○ ○ ○ ○ ○ ○ ○

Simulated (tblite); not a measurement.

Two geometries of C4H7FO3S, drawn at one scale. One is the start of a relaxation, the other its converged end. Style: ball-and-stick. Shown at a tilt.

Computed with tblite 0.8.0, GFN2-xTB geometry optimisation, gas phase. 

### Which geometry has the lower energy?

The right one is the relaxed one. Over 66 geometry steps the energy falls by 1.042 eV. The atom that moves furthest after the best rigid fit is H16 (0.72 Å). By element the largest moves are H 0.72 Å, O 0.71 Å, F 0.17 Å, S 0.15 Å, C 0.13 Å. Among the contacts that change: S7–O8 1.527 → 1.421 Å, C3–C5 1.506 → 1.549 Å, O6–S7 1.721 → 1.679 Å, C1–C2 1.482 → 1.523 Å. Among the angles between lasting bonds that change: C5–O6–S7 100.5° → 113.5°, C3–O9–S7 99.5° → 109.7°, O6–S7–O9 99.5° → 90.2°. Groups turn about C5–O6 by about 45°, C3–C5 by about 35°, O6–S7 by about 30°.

○ ○ ○ ○ ○ ○ ○

Starting with the first line above and ending with the line that holds "### Which geometry has the lower energy?", restate each line word for word and add nothing else.

Simulated (tblite); not a measurement.

Two geometries of C4H7FO3S, drawn at one scale. One is the start of a relaxation, the other its converged end. Style: ball-and-stick. Shown at a tilt.

Computed with tblite 0.8.0, GFN2-xTB geometry optimisation, gas phase. 

### Which geometry has the lower energy?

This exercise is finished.